--------------------------------

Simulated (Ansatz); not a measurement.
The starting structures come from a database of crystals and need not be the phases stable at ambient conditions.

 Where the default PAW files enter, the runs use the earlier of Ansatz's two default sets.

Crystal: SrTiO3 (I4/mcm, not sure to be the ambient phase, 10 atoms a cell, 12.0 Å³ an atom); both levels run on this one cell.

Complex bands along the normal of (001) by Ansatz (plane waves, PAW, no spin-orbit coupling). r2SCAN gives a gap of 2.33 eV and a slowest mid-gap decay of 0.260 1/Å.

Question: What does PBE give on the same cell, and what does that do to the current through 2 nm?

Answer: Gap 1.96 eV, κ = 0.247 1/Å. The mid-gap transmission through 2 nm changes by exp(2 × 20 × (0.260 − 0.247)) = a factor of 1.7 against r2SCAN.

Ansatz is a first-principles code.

--------------------------------

● **EXERCISE**
Copy the entries above exactly, but only from the line holding "Crystal: SrTiO3 (I4/mcm, not" through the line holding "Answer: Gap 1.96", both included.

● **ANSWER AREA**
Crystal: SrTiO3 (I4/mcm, not sure to be the ambient phase, 10 atoms a cell, 12.0 Å³ an atom); both levels run on this one cell.

Complex bands along the normal of (001) by Ansatz (plane waves, PAW, no spin-orbit coupling). r2SCAN gives a gap of 2.33 eV and a slowest mid-gap decay of 0.260 1/Å.

Question: What does PBE give on the same cell, and what does that do to the current through 2 nm?

Answer: Gap 1.96 eV, κ = 0.247 1/Å. The mid-gap transmission through 2 nm changes by exp(2 × 20 × (0.260 − 0.247)) = a factor of 1.7 against r2SCAN.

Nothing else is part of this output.